Records provided:

*** Block opens ***

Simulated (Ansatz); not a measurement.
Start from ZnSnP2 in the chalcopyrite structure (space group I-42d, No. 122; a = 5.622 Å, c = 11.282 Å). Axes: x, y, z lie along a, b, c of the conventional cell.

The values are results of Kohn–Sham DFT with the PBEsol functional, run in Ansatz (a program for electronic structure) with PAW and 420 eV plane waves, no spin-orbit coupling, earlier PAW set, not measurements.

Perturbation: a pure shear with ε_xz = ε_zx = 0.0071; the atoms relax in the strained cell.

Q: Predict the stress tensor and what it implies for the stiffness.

*** Block closes ***

Work item: Give back the entire listing with every word intact.

Response box:
Simulated (Ansatz); not a measurement.
Start from ZnSnP2 in the chalcopyrite structure (space group I-42d, No. 122; a = 5.622 Å, c = 11.282 Å). Axes: x, y, z lie along a, b, c of the conventional cell.

The values are results of Kohn–Sham DFT with the PBEsol functional, run in Ansatz (a program for electronic structure) with PAW and 420 eV plane waves, no spin-orbit coupling, earlier PAW set, not measurements.

Perturbation: a pure shear with ε_xz = ε_zx = 0.0071; the atoms relax in the strained cell.

Q: Predict the stress tensor and what it implies for the stiffness.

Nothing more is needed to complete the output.